INFORMATION
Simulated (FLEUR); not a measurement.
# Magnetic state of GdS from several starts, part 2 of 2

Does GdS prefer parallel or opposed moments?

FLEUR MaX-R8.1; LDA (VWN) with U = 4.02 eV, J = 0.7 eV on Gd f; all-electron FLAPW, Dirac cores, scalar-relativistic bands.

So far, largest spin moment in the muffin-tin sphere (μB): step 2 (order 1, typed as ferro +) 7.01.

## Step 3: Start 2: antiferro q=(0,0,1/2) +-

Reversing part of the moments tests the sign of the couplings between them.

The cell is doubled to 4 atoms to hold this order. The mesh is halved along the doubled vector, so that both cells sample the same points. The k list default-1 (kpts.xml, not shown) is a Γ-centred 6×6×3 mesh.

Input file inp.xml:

EXERCISE
Return the opening line of the data and every line after it through the line containing "Reversing part of", please, exactly as written and with nothing added.

RESPONSE AREA
Simulated (FLEUR); not a measurement.
# Magnetic state of GdS from several starts, part 2 of 2

Does GdS prefer parallel or opposed moments?

FLEUR MaX-R8.1; LDA (VWN) with U = 4.02 eV, J = 0.7 eV on Gd f; all-electron FLAPW, Dirac cores, scalar-relativistic bands.

So far, largest spin moment in the muffin-tin sphere (μB): step 2 (order 1, typed as ferro +) 7.01.

## Step 3: Start 2: antiferro q=(0,0,1/2) +-

Reversing part of the moments tests the sign of the couplings between them.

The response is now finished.